What follows is a listing; restate all of it word for word.

◆ PROVIDED INFORMATION ◆
= = = = =

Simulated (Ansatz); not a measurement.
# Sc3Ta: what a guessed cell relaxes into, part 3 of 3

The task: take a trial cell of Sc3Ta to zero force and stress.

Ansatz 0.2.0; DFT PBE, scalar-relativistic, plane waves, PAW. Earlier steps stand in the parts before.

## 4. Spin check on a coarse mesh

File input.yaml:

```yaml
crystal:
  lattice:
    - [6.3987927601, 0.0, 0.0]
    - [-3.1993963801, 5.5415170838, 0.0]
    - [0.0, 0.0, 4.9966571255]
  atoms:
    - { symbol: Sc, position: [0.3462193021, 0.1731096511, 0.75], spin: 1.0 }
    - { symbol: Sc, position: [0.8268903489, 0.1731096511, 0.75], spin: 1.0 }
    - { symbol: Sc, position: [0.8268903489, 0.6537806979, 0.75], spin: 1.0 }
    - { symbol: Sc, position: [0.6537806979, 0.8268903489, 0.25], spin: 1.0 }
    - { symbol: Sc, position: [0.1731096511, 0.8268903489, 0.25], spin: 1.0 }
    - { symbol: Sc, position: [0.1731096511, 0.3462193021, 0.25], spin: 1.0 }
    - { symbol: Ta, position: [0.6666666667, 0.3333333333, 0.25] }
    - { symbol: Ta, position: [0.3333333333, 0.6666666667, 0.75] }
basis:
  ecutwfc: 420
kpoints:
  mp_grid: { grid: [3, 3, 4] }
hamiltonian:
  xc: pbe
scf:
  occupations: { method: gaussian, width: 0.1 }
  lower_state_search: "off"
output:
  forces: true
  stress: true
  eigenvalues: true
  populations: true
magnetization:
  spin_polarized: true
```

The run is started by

= = = = =

◆ ANSWER AREA ◆
Simulated (Ansatz); not a measurement.
# Sc3Ta: what a guessed cell relaxes into, part 3 of 3

The task: take a trial cell of Sc3Ta to zero force and stress.

Ansatz 0.2.0; DFT PBE, scalar-relativistic, plane waves, PAW. Earlier steps stand in the parts before.

## 4. Spin check on a coarse mesh

File input.yaml:

```yaml
crystal:
  lattice:
    - [6.3987927601, 0.0, 0.0]
    - [-3.1993963801, 5.5415170838, 0.0]
    - [0.0, 0.0, 4.9966571255]
  atoms:
    - { symbol: Sc, position: [0.3462193021, 0.1731096511, 0.75], spin: 1.0 }
    - { symbol: Sc, position: [0.8268903489, 0.1731096511, 0.75], spin: 1.0 }
    - { symbol: Sc, position: [0.8268903489, 0.6537806979, 0.75], spin: 1.0 }
    - { symbol: Sc, position: [0.6537806979, 0.8268903489, 0.25], spin: 1.0 }
    - { symbol: Sc, position: [0.1731096511, 0.8268903489, 0.25], spin: 1.0 }
    - { symbol: Sc, position: [0.1731096511, 0.3462193021, 0.25], spin: 1.0 }
    - { symbol: Ta, position: [0.6666666667, 0.3333333333, 0.25] }
    - { symbol: Ta, position: [0.3333333333, 0.6666666667, 0.75] }
basis:
  ecutwfc: 420
kpoints:
  mp_grid: { grid: [3, 3, 4] }
hamiltonian:
  xc: pbe
scf:
  occupations: { method: gaussian, width: 0.1 }
  lower_state_search: "off"
output:
  forces: true
  stress: true
  eigenvalues: true
  populations: true
magnetization:
  spin_polarized: true
```

The run is started by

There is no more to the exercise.